EXERCISE DATA:
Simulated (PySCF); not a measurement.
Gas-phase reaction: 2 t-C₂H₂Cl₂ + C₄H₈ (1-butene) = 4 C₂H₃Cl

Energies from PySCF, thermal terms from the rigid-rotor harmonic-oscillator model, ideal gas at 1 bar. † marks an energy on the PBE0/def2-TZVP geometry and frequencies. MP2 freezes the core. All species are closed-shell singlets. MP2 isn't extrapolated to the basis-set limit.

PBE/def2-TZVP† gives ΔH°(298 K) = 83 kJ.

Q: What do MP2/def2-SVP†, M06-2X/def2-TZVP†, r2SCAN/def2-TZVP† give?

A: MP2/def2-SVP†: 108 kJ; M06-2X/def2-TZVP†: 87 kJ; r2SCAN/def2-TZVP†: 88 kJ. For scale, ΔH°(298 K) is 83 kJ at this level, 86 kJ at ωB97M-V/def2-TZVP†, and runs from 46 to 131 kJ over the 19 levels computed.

REQUIREMENT: Your output should consist solely of the lines from the beginning of the entries through the line containing "Q: What do MP2/def2-SVP†, M06-2X/def2-TZVP†, r2SCAN/def2-TZVP†", reproduced exactly.

TASK SOLUTION:
Simulated (PySCF); not a measurement.
Gas-phase reaction: 2 t-C₂H₂Cl₂ + C₄H₈ (1-butene) = 4 C₂H₃Cl

Energies from PySCF, thermal terms from the rigid-rotor harmonic-oscillator model, ideal gas at 1 bar. † marks an energy on the PBE0/def2-TZVP geometry and frequencies. MP2 freezes the core. All species are closed-shell singlets. MP2 isn't extrapolated to the basis-set limit.

PBE/def2-TZVP† gives ΔH°(298 K) = 83 kJ.

Q: What do MP2/def2-SVP†, M06-2X/def2-TZVP†, r2SCAN/def2-TZVP† give?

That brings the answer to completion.